────────────────────
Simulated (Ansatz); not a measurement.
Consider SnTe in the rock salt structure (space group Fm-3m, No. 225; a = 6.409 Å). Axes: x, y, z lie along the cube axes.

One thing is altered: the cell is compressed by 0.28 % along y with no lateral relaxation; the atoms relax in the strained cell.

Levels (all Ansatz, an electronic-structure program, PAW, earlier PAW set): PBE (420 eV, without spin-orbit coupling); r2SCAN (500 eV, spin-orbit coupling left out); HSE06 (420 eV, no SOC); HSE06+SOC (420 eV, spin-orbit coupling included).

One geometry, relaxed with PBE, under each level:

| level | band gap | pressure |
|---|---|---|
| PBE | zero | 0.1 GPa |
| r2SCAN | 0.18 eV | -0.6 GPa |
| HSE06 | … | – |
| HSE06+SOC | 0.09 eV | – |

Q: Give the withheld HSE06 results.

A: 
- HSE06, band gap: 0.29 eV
────────────────────

*Exercise:* Please transcribe the whole listing exactly as it stands.

*Answer section:*
Simulated (Ansatz); not a measurement.
Consider SnTe in the rock salt structure (space group Fm-3m, No. 225; a = 6.409 Å). Axes: x, y, z lie along the cube axes.

One thing is altered: the cell is compressed by 0.28 % along y with no lateral relaxation; the atoms relax in the strained cell.

Levels (all Ansatz, an electronic-structure program, PAW, earlier PAW set): PBE (420 eV, without spin-orbit coupling); r2SCAN (500 eV, spin-orbit coupling left out); HSE06 (420 eV, no SOC); HSE06+SOC (420 eV, spin-orbit coupling included).

One geometry, relaxed with PBE, under each level:

| level | band gap | pressure |
|---|---|---|
| PBE | zero | 0.1 GPa |
| r2SCAN | 0.18 eV | -0.6 GPa |
| HSE06 | … | – |
| HSE06+SOC | 0.09 eV | – |

Q: Give the withheld HSE06 results.

A: 
- HSE06, band gap: 0.29 eV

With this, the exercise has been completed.